====

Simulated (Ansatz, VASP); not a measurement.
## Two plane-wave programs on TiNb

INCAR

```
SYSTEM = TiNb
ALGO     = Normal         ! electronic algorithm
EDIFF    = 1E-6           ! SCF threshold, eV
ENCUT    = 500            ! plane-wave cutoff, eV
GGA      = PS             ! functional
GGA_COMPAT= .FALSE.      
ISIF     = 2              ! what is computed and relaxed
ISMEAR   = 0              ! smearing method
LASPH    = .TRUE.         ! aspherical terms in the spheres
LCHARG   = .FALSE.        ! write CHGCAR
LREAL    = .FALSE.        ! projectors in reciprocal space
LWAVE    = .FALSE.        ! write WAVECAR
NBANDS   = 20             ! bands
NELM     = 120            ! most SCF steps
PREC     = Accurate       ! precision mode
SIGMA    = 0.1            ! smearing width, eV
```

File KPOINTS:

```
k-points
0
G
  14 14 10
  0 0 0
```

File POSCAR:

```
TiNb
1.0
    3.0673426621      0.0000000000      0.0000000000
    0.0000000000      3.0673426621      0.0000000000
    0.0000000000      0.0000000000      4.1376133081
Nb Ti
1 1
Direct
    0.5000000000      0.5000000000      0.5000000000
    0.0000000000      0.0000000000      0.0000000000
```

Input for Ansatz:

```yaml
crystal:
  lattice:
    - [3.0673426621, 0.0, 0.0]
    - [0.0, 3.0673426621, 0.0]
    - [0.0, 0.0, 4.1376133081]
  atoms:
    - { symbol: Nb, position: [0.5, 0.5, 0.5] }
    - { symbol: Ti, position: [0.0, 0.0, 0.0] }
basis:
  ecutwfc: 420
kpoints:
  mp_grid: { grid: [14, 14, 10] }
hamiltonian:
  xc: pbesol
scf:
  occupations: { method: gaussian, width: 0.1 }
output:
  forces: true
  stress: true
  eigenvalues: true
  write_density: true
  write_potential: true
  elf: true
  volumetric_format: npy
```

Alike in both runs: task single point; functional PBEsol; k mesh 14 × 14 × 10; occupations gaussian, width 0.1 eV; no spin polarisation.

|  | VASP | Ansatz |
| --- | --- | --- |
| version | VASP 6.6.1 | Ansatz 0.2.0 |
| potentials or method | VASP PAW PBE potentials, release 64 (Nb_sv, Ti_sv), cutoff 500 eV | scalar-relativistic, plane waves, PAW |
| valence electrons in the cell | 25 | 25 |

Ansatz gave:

====

:: Requirement ::
Return, unchanged, the run of lines above that opens with the line containing "Alike in both" and closes with the line containing "cell | 25 | 25 |". Include both.

:: Task solution ::
Alike in both runs: task single point; functional PBEsol; k mesh 14 × 14 × 10; occupations gaussian, width 0.1 eV; no spin polarisation.

|  | VASP | Ansatz |
| --- | --- | --- |
| version | VASP 6.6.1 | Ansatz 0.2.0 |
| potentials or method | VASP PAW PBE potentials, release 64 (Nb_sv, Ti_sv), cutoff 500 eV | scalar-relativistic, plane waves, PAW |
| valence electrons in the cell | 25 | 25 |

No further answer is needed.